**Dataset records**
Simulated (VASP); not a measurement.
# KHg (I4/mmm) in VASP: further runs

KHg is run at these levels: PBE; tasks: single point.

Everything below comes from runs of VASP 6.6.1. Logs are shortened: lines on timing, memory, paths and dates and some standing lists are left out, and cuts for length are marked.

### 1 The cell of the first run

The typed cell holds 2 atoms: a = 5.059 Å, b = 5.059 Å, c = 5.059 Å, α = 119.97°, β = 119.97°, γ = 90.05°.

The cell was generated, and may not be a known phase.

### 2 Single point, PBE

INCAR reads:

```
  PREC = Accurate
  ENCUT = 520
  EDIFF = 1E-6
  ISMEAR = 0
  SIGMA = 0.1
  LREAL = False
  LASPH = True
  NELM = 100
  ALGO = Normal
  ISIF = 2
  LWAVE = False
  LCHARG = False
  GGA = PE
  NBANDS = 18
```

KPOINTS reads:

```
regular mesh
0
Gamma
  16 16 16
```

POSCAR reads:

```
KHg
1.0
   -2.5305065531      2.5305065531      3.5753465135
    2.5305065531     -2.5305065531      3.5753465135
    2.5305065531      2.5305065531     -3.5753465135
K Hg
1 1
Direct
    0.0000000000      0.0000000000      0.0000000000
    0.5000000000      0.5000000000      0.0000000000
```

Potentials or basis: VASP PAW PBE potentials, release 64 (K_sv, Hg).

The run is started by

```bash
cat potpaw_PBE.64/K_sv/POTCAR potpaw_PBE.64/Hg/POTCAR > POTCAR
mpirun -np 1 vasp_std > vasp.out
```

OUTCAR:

**Work task**
Reprint the data above from the opening line to the line holding "### 1 The cell of the first run", inclusive, and nothing else.

**Your response**
Simulated (VASP); not a measurement.
# KHg (I4/mmm) in VASP: further runs

KHg is run at these levels: PBE; tasks: single point.

Everything below comes from runs of VASP 6.6.1. Logs are shortened: lines on timing, memory, paths and dates and some standing lists are left out, and cuts for length are marked.

### 1 The cell of the first run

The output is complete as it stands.